* **SUPPLIED MATERIAL**
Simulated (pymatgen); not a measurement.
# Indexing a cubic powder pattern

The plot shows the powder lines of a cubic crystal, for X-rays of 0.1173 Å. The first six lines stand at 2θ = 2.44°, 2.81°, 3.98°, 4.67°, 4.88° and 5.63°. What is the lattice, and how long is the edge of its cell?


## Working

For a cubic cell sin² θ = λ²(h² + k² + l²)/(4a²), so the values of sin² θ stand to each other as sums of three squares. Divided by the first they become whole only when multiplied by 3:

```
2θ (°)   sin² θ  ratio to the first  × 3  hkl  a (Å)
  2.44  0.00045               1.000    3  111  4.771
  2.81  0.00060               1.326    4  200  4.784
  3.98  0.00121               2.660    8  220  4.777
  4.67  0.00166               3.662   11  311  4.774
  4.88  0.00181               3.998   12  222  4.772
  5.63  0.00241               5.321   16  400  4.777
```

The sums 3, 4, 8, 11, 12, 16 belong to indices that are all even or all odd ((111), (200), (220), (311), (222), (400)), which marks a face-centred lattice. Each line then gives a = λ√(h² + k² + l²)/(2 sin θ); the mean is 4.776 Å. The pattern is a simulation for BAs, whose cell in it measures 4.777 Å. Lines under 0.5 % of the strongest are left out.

* **ASSIGNED TASK**
Take the lines from the first line of the listing up to and including the line with "# Indexing a cubic powder pattern" and give them again exactly.

* **YOUR SOLUTION**
Simulated (pymatgen); not a measurement.
# Indexing a cubic powder pattern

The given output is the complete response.